EXERCISE DATA:
-- Opening Marker --
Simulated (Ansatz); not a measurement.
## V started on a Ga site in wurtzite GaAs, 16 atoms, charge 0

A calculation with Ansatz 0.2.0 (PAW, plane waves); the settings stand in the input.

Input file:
-- Closing Marker --

ACTION ITEM: The first line of the records begins the span, and the line containing "A calculation with" ends it. Reproduce that span exactly, both ends included.

EXERCISE RESULT:
Simulated (Ansatz); not a measurement.
## V started on a Ga site in wurtzite GaAs, 16 atoms, charge 0

A calculation with Ansatz 0.2.0 (PAW, plane waves); the settings stand in the input.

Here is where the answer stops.